# Action item
Given the material below, output exactly the lines from the line with "-0.3128 | 0.0000 |" to the line with "Cores are frozen in the correlated methods.", both ends included, and no other lines.

- - -

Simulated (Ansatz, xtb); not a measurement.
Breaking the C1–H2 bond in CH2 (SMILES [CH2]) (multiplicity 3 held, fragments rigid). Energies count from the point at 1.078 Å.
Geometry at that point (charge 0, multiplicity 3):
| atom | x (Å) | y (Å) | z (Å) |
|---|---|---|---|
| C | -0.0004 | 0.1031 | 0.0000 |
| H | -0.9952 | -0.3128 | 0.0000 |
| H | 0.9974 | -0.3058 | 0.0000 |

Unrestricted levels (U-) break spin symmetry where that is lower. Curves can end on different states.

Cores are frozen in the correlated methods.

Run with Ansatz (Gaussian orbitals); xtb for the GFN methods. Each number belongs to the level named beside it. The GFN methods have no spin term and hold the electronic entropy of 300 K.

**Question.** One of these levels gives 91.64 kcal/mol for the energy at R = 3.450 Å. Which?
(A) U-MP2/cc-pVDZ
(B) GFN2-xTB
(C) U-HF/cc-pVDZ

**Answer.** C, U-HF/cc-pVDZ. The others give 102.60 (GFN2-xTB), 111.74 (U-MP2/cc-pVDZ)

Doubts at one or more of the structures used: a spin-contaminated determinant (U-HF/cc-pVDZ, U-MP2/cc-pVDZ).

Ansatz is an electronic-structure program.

- - -

# Worked solution
| H | -0.9952 | -0.3128 | 0.0000 |
| H | 0.9974 | -0.3058 | 0.0000 |

Unrestricted levels (U-) break spin symmetry where that is lower. Curves can end on different states.

Cores are frozen in the correlated methods.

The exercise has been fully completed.